**ASSIGNED TASK:** The data below should be duplicated in full, unchanged.

-------

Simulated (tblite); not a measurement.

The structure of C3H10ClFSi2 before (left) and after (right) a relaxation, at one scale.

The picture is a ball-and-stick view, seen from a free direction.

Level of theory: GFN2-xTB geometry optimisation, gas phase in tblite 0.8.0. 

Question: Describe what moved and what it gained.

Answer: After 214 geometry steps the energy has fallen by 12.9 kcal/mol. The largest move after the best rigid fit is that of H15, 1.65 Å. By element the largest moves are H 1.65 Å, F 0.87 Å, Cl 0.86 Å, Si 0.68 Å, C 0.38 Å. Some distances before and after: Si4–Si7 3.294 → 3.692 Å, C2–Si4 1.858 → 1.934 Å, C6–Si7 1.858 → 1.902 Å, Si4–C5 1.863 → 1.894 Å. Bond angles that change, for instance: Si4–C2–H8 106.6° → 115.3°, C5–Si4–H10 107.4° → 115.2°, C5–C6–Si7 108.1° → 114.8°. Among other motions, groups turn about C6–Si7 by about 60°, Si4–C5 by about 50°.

-------

**TASK OUTPUT:**
Simulated (tblite); not a measurement.

The structure of C3H10ClFSi2 before (left) and after (right) a relaxation, at one scale.

The picture is a ball-and-stick view, seen from a free direction.

Level of theory: GFN2-xTB geometry optimisation, gas phase in tblite 0.8.0. 

Question: Describe what moved and what it gained.

Answer: After 214 geometry steps the energy has fallen by 12.9 kcal/mol. The largest move after the best rigid fit is that of H15, 1.65 Å. By element the largest moves are H 1.65 Å, F 0.87 Å, Cl 0.86 Å, Si 0.68 Å, C 0.38 Å. Some distances before and after: Si4–Si7 3.294 → 3.692 Å, C2–Si4 1.858 → 1.934 Å, C6–Si7 1.858 → 1.902 Å, Si4–C5 1.863 → 1.894 Å. Bond angles that change, for instance: Si4–C2–H8 106.6° → 115.3°, C5–Si4–H10 107.4° → 115.2°, C5–C6–Si7 108.1° → 114.8°. Among other motions, groups turn about C6–Si7 by about 60°, Si4–C5 by about 50°.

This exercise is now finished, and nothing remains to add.